== MATERIAL SUPPLIED ==
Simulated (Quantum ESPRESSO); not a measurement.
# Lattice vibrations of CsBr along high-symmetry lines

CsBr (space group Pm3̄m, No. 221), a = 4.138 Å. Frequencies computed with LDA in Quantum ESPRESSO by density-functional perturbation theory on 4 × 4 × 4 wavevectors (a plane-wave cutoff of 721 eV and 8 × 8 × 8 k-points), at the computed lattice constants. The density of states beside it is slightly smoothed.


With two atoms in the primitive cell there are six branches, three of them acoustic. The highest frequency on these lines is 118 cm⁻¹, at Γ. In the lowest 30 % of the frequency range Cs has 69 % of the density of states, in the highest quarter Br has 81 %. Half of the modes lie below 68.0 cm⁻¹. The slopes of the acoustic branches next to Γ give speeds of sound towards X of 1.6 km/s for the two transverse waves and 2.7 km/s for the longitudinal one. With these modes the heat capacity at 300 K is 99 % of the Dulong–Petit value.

== WORK REQUEST ==
Could you output all of the records above exactly as given?

== REPLY ==
Simulated (Quantum ESPRESSO); not a measurement.
# Lattice vibrations of CsBr along high-symmetry lines

CsBr (space group Pm3̄m, No. 221), a = 4.138 Å. Frequencies computed with LDA in Quantum ESPRESSO by density-functional perturbation theory on 4 × 4 × 4 wavevectors (a plane-wave cutoff of 721 eV and 8 × 8 × 8 k-points), at the computed lattice constants. The density of states beside it is slightly smoothed.


With two atoms in the primitive cell there are six branches, three of them acoustic. The highest frequency on these lines is 118 cm⁻¹, at Γ. In the lowest 30 % of the frequency range Cs has 69 % of the density of states, in the highest quarter Br has 81 %. Half of the modes lie below 68.0 cm⁻¹. The slopes of the acoustic branches next to Γ give speeds of sound towards X of 1.6 km/s for the two transverse waves and 2.7 km/s for the longitudinal one. With these modes the heat capacity at 300 K is 99 % of the Dulong–Petit value.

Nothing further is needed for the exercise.